- [Supplied data]:
--

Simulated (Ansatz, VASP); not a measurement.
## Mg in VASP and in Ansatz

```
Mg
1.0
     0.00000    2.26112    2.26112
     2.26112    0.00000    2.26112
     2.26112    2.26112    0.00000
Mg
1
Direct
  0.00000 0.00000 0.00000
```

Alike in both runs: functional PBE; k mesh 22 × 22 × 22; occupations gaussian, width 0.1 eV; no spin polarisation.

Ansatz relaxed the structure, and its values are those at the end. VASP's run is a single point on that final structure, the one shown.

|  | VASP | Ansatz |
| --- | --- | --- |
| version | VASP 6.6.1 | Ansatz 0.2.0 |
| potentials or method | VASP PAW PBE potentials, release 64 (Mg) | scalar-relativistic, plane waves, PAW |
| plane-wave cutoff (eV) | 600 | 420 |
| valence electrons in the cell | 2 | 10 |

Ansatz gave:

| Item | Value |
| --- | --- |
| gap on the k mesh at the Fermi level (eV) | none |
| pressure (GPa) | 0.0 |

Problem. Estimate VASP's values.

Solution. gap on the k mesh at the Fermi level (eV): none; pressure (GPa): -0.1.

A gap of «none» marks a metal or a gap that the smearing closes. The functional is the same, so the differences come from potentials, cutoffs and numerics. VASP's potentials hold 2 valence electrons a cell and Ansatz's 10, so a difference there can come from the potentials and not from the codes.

--

- [Requirement]: Repeat the material word for word from its opening line up to and including the line containing "Solution. gap on".

- [Task result]:
Simulated (Ansatz, VASP); not a measurement.
## Mg in VASP and in Ansatz

```
Mg
1.0
     0.00000    2.26112    2.26112
     2.26112    0.00000    2.26112
     2.26112    2.26112    0.00000
Mg
1
Direct
  0.00000 0.00000 0.00000
```

Alike in both runs: functional PBE; k mesh 22 × 22 × 22; occupations gaussian, width 0.1 eV; no spin polarisation.

Ansatz relaxed the structure, and its values are those at the end. VASP's run is a single point on that final structure, the one shown.

|  | VASP | Ansatz |
| --- | --- | --- |
| version | VASP 6.6.1 | Ansatz 0.2.0 |
| potentials or method | VASP PAW PBE potentials, release 64 (Mg) | scalar-relativistic, plane waves, PAW |
| plane-wave cutoff (eV) | 600 | 420 |
| valence electrons in the cell | 2 | 10 |

Ansatz gave:

| Item | Value |
| --- | --- |
| gap on the k mesh at the Fermi level (eV) | none |
| pressure (GPa) | 0.0 |

Problem. Estimate VASP's values.

Solution. gap on the k mesh at the Fermi level (eV): none; pressure (GPa): -0.1.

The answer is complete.